Exercise: Line by line, copy out the data that follows.

Data supplied:
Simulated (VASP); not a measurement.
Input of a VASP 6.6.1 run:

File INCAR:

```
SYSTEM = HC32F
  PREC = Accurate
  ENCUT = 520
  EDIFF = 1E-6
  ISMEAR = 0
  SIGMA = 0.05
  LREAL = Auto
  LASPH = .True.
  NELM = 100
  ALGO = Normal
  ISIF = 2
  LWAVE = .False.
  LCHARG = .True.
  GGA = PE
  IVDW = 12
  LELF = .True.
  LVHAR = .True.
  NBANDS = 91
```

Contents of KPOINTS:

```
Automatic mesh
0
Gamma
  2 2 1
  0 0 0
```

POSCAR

Answer box:
Simulated (VASP); not a measurement.
Input of a VASP 6.6.1 run:

File INCAR:

```
SYSTEM = HC32F
  PREC = Accurate
  ENCUT = 520
  EDIFF = 1E-6
  ISMEAR = 0
  SIGMA = 0.05
  LREAL = Auto
  LASPH = .True.
  NELM = 100
  ALGO = Normal
  ISIF = 2
  LWAVE = .False.
  LCHARG = .True.
  GGA = PE
  IVDW = 12
  LELF = .True.
  LVHAR = .True.
  NBANDS = 91
```

Contents of KPOINTS:

```
Automatic mesh
0
Gamma
  2 2 1
  0 0 0
```

POSCAR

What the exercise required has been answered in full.